Entries supplied =>
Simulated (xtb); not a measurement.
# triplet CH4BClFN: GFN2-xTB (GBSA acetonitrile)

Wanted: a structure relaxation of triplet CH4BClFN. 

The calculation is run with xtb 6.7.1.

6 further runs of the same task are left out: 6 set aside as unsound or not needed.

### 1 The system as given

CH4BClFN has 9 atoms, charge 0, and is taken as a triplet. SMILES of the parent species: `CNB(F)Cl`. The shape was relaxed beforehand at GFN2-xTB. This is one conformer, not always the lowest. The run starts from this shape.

Required action => Print the entire set of records again, exactly.

Problem solution =>
Simulated (xtb); not a measurement.
# triplet CH4BClFN: GFN2-xTB (GBSA acetonitrile)

Wanted: a structure relaxation of triplet CH4BClFN. 

The calculation is run with xtb 6.7.1.

6 further runs of the same task are left out: 6 set aside as unsound or not needed.

### 1 The system as given

CH4BClFN has 9 atoms, charge 0, and is taken as a triplet. SMILES of the parent species: `CNB(F)Cl`. The shape was relaxed beforehand at GFN2-xTB. This is one conformer, not always the lowest. The run starts from this shape.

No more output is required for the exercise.